### TASK ITEM
Please restate verbatim the lines that open the listing below, ending with the line in which "Result: 8.72 eV (direct)." occurs.

### DATASET
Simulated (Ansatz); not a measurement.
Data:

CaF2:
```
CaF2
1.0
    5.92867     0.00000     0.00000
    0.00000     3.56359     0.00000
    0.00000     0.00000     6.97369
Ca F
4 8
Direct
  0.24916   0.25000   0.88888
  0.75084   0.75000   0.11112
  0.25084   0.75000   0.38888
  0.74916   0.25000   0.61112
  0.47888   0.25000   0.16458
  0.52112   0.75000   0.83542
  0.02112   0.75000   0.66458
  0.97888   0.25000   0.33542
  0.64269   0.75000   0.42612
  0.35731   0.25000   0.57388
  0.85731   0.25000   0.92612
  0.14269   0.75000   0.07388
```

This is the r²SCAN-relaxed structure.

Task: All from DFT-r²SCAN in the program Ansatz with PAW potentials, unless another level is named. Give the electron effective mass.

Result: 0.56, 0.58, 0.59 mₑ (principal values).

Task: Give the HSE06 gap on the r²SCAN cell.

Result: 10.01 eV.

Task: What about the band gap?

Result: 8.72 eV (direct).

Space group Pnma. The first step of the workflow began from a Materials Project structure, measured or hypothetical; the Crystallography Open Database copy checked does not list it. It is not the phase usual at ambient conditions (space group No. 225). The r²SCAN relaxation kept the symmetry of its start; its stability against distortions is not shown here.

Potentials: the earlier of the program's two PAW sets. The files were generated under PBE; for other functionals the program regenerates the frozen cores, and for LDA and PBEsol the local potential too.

### REPLY
Simulated (Ansatz); not a measurement.
Data:

CaF2:
```
CaF2
1.0
    5.92867     0.00000     0.00000
    0.00000     3.56359     0.00000
    0.00000     0.00000     6.97369
Ca F
4 8
Direct
  0.24916   0.25000   0.88888
  0.75084   0.75000   0.11112
  0.25084   0.75000   0.38888
  0.74916   0.25000   0.61112
  0.47888   0.25000   0.16458
  0.52112   0.75000   0.83542
  0.02112   0.75000   0.66458
  0.97888   0.25000   0.33542
  0.64269   0.75000   0.42612
  0.35731   0.25000   0.57388
  0.85731   0.25000   0.92612
  0.14269   0.75000   0.07388
```

This is the r²SCAN-relaxed structure.

Task: All from DFT-r²SCAN in the program Ansatz with PAW potentials, unless another level is named. Give the electron effective mass.

Result: 0.56, 0.58, 0.59 mₑ (principal values).

Task: Give the HSE06 gap on the r²SCAN cell.

Result: 10.01 eV.

Task: What about the band gap?

Result: 8.72 eV (direct).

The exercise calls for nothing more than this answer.